◆ **Assignment**:
Beginning with the first line, please return the entries exactly through the line that contains "The starting cell", and leave out all later lines.

◆ **Extracted entries**:
• • • • • • •

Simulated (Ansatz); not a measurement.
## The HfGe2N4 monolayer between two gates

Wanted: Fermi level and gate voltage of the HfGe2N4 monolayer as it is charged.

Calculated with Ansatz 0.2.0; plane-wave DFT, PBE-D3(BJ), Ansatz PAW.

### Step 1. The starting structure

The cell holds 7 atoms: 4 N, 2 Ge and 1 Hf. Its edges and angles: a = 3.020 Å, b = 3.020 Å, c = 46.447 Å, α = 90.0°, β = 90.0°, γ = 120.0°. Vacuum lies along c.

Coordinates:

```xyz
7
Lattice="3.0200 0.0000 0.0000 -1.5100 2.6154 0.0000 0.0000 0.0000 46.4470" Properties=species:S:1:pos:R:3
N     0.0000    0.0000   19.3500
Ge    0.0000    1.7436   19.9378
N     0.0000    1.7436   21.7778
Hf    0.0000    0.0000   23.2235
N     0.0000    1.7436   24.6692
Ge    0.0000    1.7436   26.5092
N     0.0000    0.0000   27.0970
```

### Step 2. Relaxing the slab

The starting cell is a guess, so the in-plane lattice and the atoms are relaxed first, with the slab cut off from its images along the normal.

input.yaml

• • • • • • •

◆ **Expected answer**:
Simulated (Ansatz); not a measurement.
## The HfGe2N4 monolayer between two gates

Wanted: Fermi level and gate voltage of the HfGe2N4 monolayer as it is charged.

Calculated with Ansatz 0.2.0; plane-wave DFT, PBE-D3(BJ), Ansatz PAW.

### Step 1. The starting structure

The cell holds 7 atoms: 4 N, 2 Ge and 1 Hf. Its edges and angles: a = 3.020 Å, b = 3.020 Å, c = 46.447 Å, α = 90.0°, β = 90.0°, γ = 120.0°. Vacuum lies along c.

Coordinates:

```xyz
7
Lattice="3.0200 0.0000 0.0000 -1.5100 2.6154 0.0000 0.0000 0.0000 46.4470" Properties=species:S:1:pos:R:3
N     0.0000    0.0000   19.3500
Ge    0.0000    1.7436   19.9378
N     0.0000    1.7436   21.7778
Hf    0.0000    0.0000   23.2235
N     0.0000    1.7436   24.6692
Ge    0.0000    1.7436   26.5092
N     0.0000    0.0000   27.0970
```

### Step 2. Relaxing the slab

The starting cell is a guess, so the in-plane lattice and the atoms are relaxed first, with the slab cut off from its images along the normal.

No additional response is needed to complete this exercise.